## MATERIAL PROVIDED
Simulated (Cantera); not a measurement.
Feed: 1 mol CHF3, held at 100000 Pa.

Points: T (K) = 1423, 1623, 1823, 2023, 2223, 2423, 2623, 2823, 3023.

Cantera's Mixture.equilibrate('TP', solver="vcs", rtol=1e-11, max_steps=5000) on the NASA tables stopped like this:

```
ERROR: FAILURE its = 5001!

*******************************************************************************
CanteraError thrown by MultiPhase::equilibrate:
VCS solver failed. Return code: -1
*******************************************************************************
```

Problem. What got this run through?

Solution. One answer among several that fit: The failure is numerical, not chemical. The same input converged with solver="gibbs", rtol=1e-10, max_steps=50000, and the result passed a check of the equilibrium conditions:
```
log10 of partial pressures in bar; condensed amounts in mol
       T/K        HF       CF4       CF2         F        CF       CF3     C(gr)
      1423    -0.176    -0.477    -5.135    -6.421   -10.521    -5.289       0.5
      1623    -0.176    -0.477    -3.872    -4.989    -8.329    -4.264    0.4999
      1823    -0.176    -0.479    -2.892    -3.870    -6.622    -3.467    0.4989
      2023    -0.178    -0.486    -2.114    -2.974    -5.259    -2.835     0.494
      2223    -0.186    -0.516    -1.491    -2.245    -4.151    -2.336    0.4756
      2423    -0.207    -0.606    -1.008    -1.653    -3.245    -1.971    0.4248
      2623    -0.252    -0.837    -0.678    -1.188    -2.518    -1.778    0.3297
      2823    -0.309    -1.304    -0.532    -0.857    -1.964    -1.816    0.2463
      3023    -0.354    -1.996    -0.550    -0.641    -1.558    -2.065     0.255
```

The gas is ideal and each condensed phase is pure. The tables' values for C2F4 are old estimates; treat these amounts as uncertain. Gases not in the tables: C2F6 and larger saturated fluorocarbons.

## WORK ITEM
Return, word for word, the lines of the data above from the line with "Feed: 1 mol CHF3, held at 100000 Pa." through the line with "Problem. What got this run through?", inclusive.

## ANSWER SECTION
Feed: 1 mol CHF3, held at 100000 Pa.

Points: T (K) = 1423, 1623, 1823, 2023, 2223, 2423, 2623, 2823, 3023.

Cantera's Mixture.equilibrate('TP', solver="vcs", rtol=1e-11, max_steps=5000) on the NASA tables stopped like this:

```
ERROR: FAILURE its = 5001!

*******************************************************************************
CanteraError thrown by MultiPhase::equilibrate:
VCS solver failed. Return code: -1
*******************************************************************************
```

Problem. What got this run through?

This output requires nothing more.